++++ RECORD EXCERPTS ++++

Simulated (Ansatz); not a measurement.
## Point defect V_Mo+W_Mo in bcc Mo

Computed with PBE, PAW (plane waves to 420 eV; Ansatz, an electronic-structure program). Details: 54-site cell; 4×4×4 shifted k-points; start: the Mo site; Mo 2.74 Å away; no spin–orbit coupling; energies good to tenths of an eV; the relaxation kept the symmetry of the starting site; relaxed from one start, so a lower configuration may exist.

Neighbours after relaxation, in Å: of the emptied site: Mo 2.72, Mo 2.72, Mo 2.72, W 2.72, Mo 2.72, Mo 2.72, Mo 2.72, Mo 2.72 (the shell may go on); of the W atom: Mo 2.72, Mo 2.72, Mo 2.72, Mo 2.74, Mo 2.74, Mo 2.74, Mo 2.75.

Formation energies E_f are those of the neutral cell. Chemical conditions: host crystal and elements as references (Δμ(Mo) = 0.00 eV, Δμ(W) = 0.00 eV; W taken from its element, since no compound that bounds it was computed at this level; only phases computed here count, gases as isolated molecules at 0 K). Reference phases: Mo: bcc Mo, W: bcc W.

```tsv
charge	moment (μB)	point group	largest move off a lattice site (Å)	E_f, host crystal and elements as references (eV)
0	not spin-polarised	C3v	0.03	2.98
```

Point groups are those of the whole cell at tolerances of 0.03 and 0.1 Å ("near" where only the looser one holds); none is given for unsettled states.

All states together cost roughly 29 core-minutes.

++++

_WORK INSTRUCTION:_
Beginning at the line above with "Computed with PBE, PAW" and finishing at the line with "Point groups are", return each line exactly and return nothing else.

_RESPONSE:_
Computed with PBE, PAW (plane waves to 420 eV; Ansatz, an electronic-structure program). Details: 54-site cell; 4×4×4 shifted k-points; start: the Mo site; Mo 2.74 Å away; no spin–orbit coupling; energies good to tenths of an eV; the relaxation kept the symmetry of the starting site; relaxed from one start, so a lower configuration may exist.

Neighbours after relaxation, in Å: of the emptied site: Mo 2.72, Mo 2.72, Mo 2.72, W 2.72, Mo 2.72, Mo 2.72, Mo 2.72, Mo 2.72 (the shell may go on); of the W atom: Mo 2.72, Mo 2.72, Mo 2.72, Mo 2.74, Mo 2.74, Mo 2.74, Mo 2.75.

Formation energies E_f are those of the neutral cell. Chemical conditions: host crystal and elements as references (Δμ(Mo) = 0.00 eV, Δμ(W) = 0.00 eV; W taken from its element, since no compound that bounds it was computed at this level; only phases computed here count, gases as isolated molecules at 0 K). Reference phases: Mo: bcc Mo, W: bcc W.

```tsv
charge	moment (μB)	point group	largest move off a lattice site (Å)	E_f, host crystal and elements as references (eV)
0	not spin-polarised	C3v	0.03	2.98
```

Point groups are those of the whole cell at tolerances of 0.03 and 0.1 Å ("near" where only the looser one holds); none is given for unsettled states.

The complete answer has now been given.